## DATA EXCERPTS
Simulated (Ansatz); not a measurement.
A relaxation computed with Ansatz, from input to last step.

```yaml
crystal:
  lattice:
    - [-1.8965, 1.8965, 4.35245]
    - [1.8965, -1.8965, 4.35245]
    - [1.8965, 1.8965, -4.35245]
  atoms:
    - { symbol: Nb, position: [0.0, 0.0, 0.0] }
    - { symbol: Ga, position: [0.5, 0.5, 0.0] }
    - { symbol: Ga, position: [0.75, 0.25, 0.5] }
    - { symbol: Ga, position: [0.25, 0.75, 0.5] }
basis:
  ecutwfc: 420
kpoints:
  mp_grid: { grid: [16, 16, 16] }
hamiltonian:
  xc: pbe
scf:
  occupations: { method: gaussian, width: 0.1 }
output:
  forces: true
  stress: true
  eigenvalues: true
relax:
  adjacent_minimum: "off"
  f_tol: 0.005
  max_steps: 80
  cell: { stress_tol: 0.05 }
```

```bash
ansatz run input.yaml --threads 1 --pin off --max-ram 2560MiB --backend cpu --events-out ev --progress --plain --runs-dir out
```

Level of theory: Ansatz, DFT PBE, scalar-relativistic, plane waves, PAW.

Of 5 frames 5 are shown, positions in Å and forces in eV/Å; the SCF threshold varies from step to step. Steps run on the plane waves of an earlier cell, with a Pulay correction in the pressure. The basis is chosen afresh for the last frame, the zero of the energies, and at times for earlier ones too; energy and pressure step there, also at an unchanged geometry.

## ASSIGNMENT
Reproduce only the lines above, starting at the line with "A relaxation computed" and ending at the line with "Level of theory: Ansatz, DFT", exactly as written.

## WORKED SOLUTION
A relaxation computed with Ansatz, from input to last step.

```yaml
crystal:
  lattice:
    - [-1.8965, 1.8965, 4.35245]
    - [1.8965, -1.8965, 4.35245]
    - [1.8965, 1.8965, -4.35245]
  atoms:
    - { symbol: Nb, position: [0.0, 0.0, 0.0] }
    - { symbol: Ga, position: [0.5, 0.5, 0.0] }
    - { symbol: Ga, position: [0.75, 0.25, 0.5] }
    - { symbol: Ga, position: [0.25, 0.75, 0.5] }
basis:
  ecutwfc: 420
kpoints:
  mp_grid: { grid: [16, 16, 16] }
hamiltonian:
  xc: pbe
scf:
  occupations: { method: gaussian, width: 0.1 }
output:
  forces: true
  stress: true
  eigenvalues: true
relax:
  adjacent_minimum: "off"
  f_tol: 0.005
  max_steps: 80
  cell: { stress_tol: 0.05 }
```

```bash
ansatz run input.yaml --threads 1 --pin off --max-ram 2560MiB --backend cpu --events-out ev --progress --plain --runs-dir out
```

Level of theory: Ansatz, DFT PBE, scalar-relativistic, plane waves, PAW.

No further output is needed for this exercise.